> _Work item_
Within the material below, transcribe exactly the lines from the one holding "Minimum and curvature" through the one holding "E(min) / kcal/mol |", keeping both ends and skipping the rest.

> _Provided material_
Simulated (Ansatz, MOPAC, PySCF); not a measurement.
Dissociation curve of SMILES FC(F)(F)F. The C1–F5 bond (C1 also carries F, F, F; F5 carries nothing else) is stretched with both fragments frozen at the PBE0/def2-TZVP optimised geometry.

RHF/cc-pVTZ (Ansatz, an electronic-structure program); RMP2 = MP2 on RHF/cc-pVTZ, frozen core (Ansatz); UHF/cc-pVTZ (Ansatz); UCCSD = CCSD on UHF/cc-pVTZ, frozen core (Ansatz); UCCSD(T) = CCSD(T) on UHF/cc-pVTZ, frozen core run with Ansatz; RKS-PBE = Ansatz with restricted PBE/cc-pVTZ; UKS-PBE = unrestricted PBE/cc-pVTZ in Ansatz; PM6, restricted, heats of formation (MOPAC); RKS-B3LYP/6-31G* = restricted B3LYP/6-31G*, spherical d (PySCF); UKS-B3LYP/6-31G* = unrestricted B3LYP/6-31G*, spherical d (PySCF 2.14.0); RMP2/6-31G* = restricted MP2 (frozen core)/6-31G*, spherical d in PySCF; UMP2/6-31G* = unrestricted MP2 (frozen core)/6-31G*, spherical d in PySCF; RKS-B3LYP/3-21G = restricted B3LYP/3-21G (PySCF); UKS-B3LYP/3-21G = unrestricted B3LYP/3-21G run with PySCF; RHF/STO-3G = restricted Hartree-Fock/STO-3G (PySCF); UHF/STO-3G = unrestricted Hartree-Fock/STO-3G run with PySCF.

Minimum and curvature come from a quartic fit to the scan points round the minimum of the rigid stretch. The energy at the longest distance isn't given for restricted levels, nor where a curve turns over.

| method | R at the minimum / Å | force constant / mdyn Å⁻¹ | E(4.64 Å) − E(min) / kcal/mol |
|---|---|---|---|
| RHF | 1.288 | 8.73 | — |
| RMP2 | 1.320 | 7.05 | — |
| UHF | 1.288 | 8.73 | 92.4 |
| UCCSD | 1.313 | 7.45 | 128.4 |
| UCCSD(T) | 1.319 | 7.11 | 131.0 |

> _Written answer_
Minimum and curvature come from a quartic fit to the scan points round the minimum of the rigid stretch. The energy at the longest distance isn't given for restricted levels, nor where a curve turns over.

| method | R at the minimum / Å | force constant / mdyn Å⁻¹ | E(4.64 Å) − E(min) / kcal/mol |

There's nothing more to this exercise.